> _Task item_: Give the data again in its entirety, exactly as provided.

══════════
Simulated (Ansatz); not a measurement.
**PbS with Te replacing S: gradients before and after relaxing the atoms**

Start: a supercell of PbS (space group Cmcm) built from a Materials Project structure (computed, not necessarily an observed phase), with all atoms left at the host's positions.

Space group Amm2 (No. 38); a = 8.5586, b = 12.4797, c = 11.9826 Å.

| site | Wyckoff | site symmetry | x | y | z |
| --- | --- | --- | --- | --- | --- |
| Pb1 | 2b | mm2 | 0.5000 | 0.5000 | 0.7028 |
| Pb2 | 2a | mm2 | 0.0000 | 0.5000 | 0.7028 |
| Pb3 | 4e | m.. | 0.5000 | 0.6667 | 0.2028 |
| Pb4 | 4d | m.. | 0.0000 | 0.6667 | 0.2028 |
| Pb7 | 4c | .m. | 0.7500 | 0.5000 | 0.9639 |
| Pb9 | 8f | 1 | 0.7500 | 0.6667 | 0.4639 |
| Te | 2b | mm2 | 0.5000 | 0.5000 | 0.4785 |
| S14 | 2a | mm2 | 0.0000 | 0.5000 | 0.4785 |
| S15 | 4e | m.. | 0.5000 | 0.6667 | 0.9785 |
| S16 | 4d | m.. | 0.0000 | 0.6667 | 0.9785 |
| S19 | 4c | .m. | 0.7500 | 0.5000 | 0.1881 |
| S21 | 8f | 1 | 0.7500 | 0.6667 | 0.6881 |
══════════

> _Response_:
Simulated (Ansatz); not a measurement.
**PbS with Te replacing S: gradients before and after relaxing the atoms**

Start: a supercell of PbS (space group Cmcm) built from a Materials Project structure (computed, not necessarily an observed phase), with all atoms left at the host's positions.

Space group Amm2 (No. 38); a = 8.5586, b = 12.4797, c = 11.9826 Å.

| site | Wyckoff | site symmetry | x | y | z |
| --- | --- | --- | --- | --- | --- |
| Pb1 | 2b | mm2 | 0.5000 | 0.5000 | 0.7028 |
| Pb2 | 2a | mm2 | 0.0000 | 0.5000 | 0.7028 |
| Pb3 | 4e | m.. | 0.5000 | 0.6667 | 0.2028 |
| Pb4 | 4d | m.. | 0.0000 | 0.6667 | 0.2028 |
| Pb7 | 4c | .m. | 0.7500 | 0.5000 | 0.9639 |
| Pb9 | 8f | 1 | 0.7500 | 0.6667 | 0.4639 |
| Te | 2b | mm2 | 0.5000 | 0.5000 | 0.4785 |
| S14 | 2a | mm2 | 0.0000 | 0.5000 | 0.4785 |
| S15 | 4e | m.. | 0.5000 | 0.6667 | 0.9785 |
| S16 | 4d | m.. | 0.0000 | 0.6667 | 0.9785 |
| S19 | 4c | .m. | 0.7500 | 0.5000 | 0.1881 |
| S21 | 8f | 1 | 0.7500 | 0.6667 | 0.6881 |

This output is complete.